### Data extract
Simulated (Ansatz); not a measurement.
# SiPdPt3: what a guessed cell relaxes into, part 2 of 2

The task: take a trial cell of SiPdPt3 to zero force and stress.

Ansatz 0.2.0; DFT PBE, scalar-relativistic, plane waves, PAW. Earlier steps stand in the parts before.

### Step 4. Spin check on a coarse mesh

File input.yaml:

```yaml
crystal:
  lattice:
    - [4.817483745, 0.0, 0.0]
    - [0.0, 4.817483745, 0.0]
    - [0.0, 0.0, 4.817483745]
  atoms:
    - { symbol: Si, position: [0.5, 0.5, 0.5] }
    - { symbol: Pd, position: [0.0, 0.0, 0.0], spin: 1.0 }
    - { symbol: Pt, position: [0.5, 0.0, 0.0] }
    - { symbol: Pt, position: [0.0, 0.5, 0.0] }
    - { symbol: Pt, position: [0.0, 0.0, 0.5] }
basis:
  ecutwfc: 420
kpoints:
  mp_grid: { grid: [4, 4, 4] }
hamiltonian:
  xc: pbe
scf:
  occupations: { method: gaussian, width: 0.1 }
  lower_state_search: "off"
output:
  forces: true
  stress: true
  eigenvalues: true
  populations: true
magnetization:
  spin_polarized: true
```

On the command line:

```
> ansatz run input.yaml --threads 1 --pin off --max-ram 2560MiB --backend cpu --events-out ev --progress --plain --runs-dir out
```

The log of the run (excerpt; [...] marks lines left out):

### Requirement
Quote, with nothing altered, all lines from the start of the entries to the line that carries "The task: take", inclusive.

### Task answer
Simulated (Ansatz); not a measurement.
# SiPdPt3: what a guessed cell relaxes into, part 2 of 2

The task: take a trial cell of SiPdPt3 to zero force and stress.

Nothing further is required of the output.